Source information
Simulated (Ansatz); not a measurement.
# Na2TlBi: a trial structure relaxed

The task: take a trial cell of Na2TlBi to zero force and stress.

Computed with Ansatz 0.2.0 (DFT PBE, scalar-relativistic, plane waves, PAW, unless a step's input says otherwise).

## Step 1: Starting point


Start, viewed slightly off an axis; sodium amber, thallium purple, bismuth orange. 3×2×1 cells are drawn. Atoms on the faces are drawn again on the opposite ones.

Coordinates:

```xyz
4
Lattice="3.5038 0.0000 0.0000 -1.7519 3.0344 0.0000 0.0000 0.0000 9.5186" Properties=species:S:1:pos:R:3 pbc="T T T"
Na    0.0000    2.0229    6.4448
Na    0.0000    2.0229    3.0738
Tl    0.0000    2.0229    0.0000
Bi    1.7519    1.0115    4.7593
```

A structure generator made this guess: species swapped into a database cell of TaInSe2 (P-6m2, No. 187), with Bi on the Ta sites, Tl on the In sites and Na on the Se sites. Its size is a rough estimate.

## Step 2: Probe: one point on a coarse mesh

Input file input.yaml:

Work item
Exactly and without omission, set down every entry.

Written solution
Simulated (Ansatz); not a measurement.
# Na2TlBi: a trial structure relaxed

The task: take a trial cell of Na2TlBi to zero force and stress.

Computed with Ansatz 0.2.0 (DFT PBE, scalar-relativistic, plane waves, PAW, unless a step's input says otherwise).

## Step 1: Starting point


Start, viewed slightly off an axis; sodium amber, thallium purple, bismuth orange. 3×2×1 cells are drawn. Atoms on the faces are drawn again on the opposite ones.

Coordinates:

```xyz
4
Lattice="3.5038 0.0000 0.0000 -1.7519 3.0344 0.0000 0.0000 0.0000 9.5186" Properties=species:S:1:pos:R:3 pbc="T T T"
Na    0.0000    2.0229    6.4448
Na    0.0000    2.0229    3.0738
Tl    0.0000    2.0229    0.0000
Bi    1.7519    1.0115    4.7593
```

A structure generator made this guess: species swapped into a database cell of TaInSe2 (P-6m2, No. 187), with Bi on the Ta sites, Tl on the In sites and Na on the Se sites. Its size is a rough estimate.

## Step 2: Probe: one point on a coarse mesh

Input file input.yaml:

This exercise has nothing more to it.